_Activity_
Render every entry exactly as it appears.

_Record excerpts_
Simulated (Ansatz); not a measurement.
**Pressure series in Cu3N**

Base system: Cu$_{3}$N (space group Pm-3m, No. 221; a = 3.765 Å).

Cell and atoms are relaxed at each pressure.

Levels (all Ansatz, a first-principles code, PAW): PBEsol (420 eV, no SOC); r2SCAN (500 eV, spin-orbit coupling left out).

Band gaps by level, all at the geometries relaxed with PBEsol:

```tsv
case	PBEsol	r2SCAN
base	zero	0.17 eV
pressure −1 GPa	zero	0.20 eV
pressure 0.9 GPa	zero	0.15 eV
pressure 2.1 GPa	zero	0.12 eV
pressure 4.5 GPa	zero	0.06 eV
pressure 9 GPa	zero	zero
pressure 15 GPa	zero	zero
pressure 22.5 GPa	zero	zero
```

_Solution_
Simulated (Ansatz); not a measurement.
**Pressure series in Cu3N**

Base system: Cu$_{3}$N (space group Pm-3m, No. 221; a = 3.765 Å).

Cell and atoms are relaxed at each pressure.

Levels (all Ansatz, a first-principles code, PAW): PBEsol (420 eV, no SOC); r2SCAN (500 eV, spin-orbit coupling left out).

Band gaps by level, all at the geometries relaxed with PBEsol:

```tsv
case	PBEsol	r2SCAN
base	zero	0.17 eV
pressure −1 GPa	zero	0.20 eV
pressure 0.9 GPa	zero	0.15 eV
pressure 2.1 GPa	zero	0.12 eV
pressure 4.5 GPa	zero	0.06 eV
pressure 9 GPa	zero	zero
pressure 15 GPa	zero	zero
pressure 22.5 GPa	zero	zero
```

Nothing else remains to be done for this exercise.